*** Opening Data extract ***

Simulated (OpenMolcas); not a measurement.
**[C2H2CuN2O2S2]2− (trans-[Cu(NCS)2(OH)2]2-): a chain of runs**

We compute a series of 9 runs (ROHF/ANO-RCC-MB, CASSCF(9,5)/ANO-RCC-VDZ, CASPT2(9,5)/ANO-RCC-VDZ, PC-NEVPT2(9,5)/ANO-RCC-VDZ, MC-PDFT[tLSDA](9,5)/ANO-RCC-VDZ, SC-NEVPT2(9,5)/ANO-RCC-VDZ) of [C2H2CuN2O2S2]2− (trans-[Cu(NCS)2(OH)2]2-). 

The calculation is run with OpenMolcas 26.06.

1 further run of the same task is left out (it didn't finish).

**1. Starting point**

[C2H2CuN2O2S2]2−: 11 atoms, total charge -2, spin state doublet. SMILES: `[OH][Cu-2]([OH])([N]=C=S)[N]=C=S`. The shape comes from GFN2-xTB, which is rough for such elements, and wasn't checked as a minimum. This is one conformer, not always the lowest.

*** Closing Data extract ***

Copy exactly the lines from the top of the entries through the line with "chain of runs**" in it, please, keeping both ends and adding nothing.

▶ Answer space:
Simulated (OpenMolcas); not a measurement.
**[C2H2CuN2O2S2]2− (trans-[Cu(NCS)2(OH)2]2-): a chain of runs**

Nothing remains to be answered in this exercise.